> Record extracts:
====
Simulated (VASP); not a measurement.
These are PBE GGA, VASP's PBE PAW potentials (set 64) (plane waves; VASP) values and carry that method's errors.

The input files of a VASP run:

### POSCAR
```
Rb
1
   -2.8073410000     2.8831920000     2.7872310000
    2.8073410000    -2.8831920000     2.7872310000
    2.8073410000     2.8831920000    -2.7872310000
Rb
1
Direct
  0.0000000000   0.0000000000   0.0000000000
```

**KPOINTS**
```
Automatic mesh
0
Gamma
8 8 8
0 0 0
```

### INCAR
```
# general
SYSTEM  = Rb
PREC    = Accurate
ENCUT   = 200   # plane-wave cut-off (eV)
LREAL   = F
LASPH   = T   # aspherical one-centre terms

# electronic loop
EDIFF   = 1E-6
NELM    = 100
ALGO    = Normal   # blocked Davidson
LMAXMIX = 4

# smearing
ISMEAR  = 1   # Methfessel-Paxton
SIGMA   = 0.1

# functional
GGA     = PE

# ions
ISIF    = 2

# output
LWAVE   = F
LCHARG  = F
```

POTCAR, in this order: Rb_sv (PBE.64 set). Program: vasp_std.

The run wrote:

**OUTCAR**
====

Return every record above exactly as written.

> Exercise response:
Simulated (VASP); not a measurement.
These are PBE GGA, VASP's PBE PAW potentials (set 64) (plane waves; VASP) values and carry that method's errors.

The input files of a VASP run:

### POSCAR
```
Rb
1
   -2.8073410000     2.8831920000     2.7872310000
    2.8073410000    -2.8831920000     2.7872310000
    2.8073410000     2.8831920000    -2.7872310000
Rb
1
Direct
  0.0000000000   0.0000000000   0.0000000000
```

**KPOINTS**
```
Automatic mesh
0
Gamma
8 8 8
0 0 0
```

### INCAR
```
# general
SYSTEM  = Rb
PREC    = Accurate
ENCUT   = 200   # plane-wave cut-off (eV)
LREAL   = F
LASPH   = T   # aspherical one-centre terms

# electronic loop
EDIFF   = 1E-6
NELM    = 100
ALGO    = Normal   # blocked Davidson
LMAXMIX = 4

# smearing
ISMEAR  = 1   # Methfessel-Paxton
SIGMA   = 0.1

# functional
GGA     = PE

# ions
ISIF    = 2

# output
LWAVE   = F
LCHARG  = F
```

POTCAR, in this order: Rb_sv (PBE.64 set). Program: vasp_std.

The run wrote:

**OUTCAR**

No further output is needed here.